━━━━
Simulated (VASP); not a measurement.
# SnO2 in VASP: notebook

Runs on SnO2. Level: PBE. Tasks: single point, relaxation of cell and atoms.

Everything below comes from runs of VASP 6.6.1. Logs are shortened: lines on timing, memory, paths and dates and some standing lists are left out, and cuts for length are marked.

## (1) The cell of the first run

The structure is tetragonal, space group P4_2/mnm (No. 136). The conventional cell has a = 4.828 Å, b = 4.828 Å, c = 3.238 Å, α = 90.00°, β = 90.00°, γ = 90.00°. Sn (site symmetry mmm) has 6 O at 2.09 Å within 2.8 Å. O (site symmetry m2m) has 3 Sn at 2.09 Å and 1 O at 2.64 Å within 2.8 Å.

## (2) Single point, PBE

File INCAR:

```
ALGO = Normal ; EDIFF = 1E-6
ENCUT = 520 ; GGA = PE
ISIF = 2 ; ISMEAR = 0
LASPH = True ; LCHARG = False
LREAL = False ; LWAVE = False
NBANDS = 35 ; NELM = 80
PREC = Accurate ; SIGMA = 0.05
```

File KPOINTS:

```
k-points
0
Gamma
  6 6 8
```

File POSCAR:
━━━━

The data above should be reproduced in full and exactly.

Task output
Simulated (VASP); not a measurement.
# SnO2 in VASP: notebook

Runs on SnO2. Level: PBE. Tasks: single point, relaxation of cell and atoms.

Everything below comes from runs of VASP 6.6.1. Logs are shortened: lines on timing, memory, paths and dates and some standing lists are left out, and cuts for length are marked.

## (1) The cell of the first run

The structure is tetragonal, space group P4_2/mnm (No. 136). The conventional cell has a = 4.828 Å, b = 4.828 Å, c = 3.238 Å, α = 90.00°, β = 90.00°, γ = 90.00°. Sn (site symmetry mmm) has 6 O at 2.09 Å within 2.8 Å. O (site symmetry m2m) has 3 Sn at 2.09 Å and 1 O at 2.64 Å within 2.8 Å.

## (2) Single point, PBE

File INCAR:

```
ALGO = Normal ; EDIFF = 1E-6
ENCUT = 520 ; GGA = PE
ISIF = 2 ; ISMEAR = 0
LASPH = True ; LCHARG = False
LREAL = False ; LWAVE = False
NBANDS = 35 ; NELM = 80
PREC = Accurate ; SIGMA = 0.05
```

File KPOINTS:

```
k-points
0
Gamma
  6 6 8
```

File POSCAR:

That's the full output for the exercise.